=== Begin Enclosure ===

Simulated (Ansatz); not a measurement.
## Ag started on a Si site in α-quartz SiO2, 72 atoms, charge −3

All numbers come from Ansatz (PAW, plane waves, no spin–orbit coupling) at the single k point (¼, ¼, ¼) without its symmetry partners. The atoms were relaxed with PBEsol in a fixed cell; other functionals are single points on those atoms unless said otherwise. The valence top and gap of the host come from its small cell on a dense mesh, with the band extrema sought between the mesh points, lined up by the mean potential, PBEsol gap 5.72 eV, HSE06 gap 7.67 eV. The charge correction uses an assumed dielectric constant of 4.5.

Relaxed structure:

=== End Enclosure ===

Write out every entry again exactly, please, with nothing missing.

Simulated (Ansatz); not a measurement.
## Ag started on a Si site in α-quartz SiO2, 72 atoms, charge −3

All numbers come from Ansatz (PAW, plane waves, no spin–orbit coupling) at the single k point (¼, ¼, ¼) without its symmetry partners. The atoms were relaxed with PBEsol in a fixed cell; other functionals are single points on those atoms unless said otherwise. The valence top and gap of the host come from its small cell on a dense mesh, with the band extrema sought between the mesh points, lined up by the mean potential, PBEsol gap 5.72 eV, HSE06 gap 7.67 eV. The charge correction uses an assumed dielectric constant of 4.5.

Relaxed structure:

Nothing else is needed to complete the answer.